◆ Work instruction
Give back the listing word for word, from top to bottom.

[Opening Supplied records section]

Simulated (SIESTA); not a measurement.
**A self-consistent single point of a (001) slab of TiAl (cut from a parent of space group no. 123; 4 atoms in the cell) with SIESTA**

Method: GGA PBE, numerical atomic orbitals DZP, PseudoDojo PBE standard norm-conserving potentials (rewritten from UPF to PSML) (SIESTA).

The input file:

[Closing Supplied records section]

◆ Written answer
Simulated (SIESTA); not a measurement.
**A self-consistent single point of a (001) slab of TiAl (cut from a parent of space group no. 123; 4 atoms in the cell) with SIESTA**

Method: GGA PBE, numerical atomic orbitals DZP, PseudoDojo PBE standard norm-conserving potentials (rewritten from UPF to PSML) (SIESTA).

The input file:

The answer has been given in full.